**ACTIVITY**
Your answer should consist solely of the lines from the first line of the data through the line with "Question: What changed between the two?", each reproduced exactly.

**ENTRIES SHOWN**
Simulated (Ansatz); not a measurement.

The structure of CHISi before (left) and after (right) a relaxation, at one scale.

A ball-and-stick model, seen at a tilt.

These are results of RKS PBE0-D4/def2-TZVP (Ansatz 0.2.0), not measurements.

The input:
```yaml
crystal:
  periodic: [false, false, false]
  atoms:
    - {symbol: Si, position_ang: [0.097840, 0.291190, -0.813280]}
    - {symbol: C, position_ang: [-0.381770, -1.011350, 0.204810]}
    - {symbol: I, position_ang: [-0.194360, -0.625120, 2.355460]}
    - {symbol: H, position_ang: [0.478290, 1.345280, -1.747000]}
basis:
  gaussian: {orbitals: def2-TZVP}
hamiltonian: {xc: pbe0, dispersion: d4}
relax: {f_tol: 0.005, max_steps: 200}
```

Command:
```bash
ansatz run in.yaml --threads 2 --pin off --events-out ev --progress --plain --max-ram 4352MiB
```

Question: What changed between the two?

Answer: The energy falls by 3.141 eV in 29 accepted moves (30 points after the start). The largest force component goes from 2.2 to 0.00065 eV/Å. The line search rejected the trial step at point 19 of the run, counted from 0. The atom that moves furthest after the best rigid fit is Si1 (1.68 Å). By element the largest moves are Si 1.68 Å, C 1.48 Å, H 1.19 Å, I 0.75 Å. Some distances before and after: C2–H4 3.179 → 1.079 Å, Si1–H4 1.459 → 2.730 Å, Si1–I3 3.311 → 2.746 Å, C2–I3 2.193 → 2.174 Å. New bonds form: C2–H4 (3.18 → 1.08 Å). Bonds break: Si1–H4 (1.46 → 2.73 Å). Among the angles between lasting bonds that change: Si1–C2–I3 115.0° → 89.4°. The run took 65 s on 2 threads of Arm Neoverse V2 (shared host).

**EXERCISE ANSWER**
Simulated (Ansatz); not a measurement.

The structure of CHISi before (left) and after (right) a relaxation, at one scale.

A ball-and-stick model, seen at a tilt.

These are results of RKS PBE0-D4/def2-TZVP (Ansatz 0.2.0), not measurements.

The input:
```yaml
crystal:
  periodic: [false, false, false]
  atoms:
    - {symbol: Si, position_ang: [0.097840, 0.291190, -0.813280]}
    - {symbol: C, position_ang: [-0.381770, -1.011350, 0.204810]}
    - {symbol: I, position_ang: [-0.194360, -0.625120, 2.355460]}
    - {symbol: H, position_ang: [0.478290, 1.345280, -1.747000]}
basis:
  gaussian: {orbitals: def2-TZVP}
hamiltonian: {xc: pbe0, dispersion: d4}
relax: {f_tol: 0.005, max_steps: 200}
```

Command:
```bash
ansatz run in.yaml --threads 2 --pin off --events-out ev --progress --plain --max-ram 4352MiB
```

Question: What changed between the two?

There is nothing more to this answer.